Work order – Give back all the data exactly as it was written.

Stored data –
▬▬▬

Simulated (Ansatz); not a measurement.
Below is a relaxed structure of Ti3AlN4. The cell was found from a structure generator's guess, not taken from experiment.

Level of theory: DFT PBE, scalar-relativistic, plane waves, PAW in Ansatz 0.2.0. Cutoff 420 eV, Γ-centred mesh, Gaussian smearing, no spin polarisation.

▬▬▬

Written solution –
Simulated (Ansatz); not a measurement.
Below is a relaxed structure of Ti3AlN4. The cell was found from a structure generator's guess, not taken from experiment.

Level of theory: DFT PBE, scalar-relativistic, plane waves, PAW in Ansatz 0.2.0. Cutoff 420 eV, Γ-centred mesh, Gaussian smearing, no spin polarisation.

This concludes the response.